- Opening Delimiter -

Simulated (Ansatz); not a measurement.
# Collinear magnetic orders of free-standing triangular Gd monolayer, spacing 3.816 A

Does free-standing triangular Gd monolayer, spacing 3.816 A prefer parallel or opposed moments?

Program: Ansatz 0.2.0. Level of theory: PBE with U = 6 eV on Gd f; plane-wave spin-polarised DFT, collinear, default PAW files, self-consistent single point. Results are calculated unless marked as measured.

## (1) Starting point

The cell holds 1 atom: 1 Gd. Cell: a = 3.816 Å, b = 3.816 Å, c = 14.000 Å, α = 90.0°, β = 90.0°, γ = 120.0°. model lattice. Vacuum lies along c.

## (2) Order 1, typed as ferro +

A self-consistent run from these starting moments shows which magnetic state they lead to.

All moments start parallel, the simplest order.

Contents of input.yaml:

- Closing Delimiter -

- _WORK ITEM_:
Within the listing above, give again exactly every line from the line with "Program: Ansatz 0.2.0." through the line with "All moments start", both included, and no other line.

- _WORKED SOLUTION_:
Program: Ansatz 0.2.0. Level of theory: PBE with U = 6 eV on Gd f; plane-wave spin-polarised DFT, collinear, default PAW files, self-consistent single point. Results are calculated unless marked as measured.

## (1) Starting point

The cell holds 1 atom: 1 Gd. Cell: a = 3.816 Å, b = 3.816 Å, c = 14.000 Å, α = 90.0°, β = 90.0°, γ = 120.0°. model lattice. Vacuum lies along c.

## (2) Order 1, typed as ferro +

A self-consistent run from these starting moments shows which magnetic state they lead to.

All moments start parallel, the simplest order.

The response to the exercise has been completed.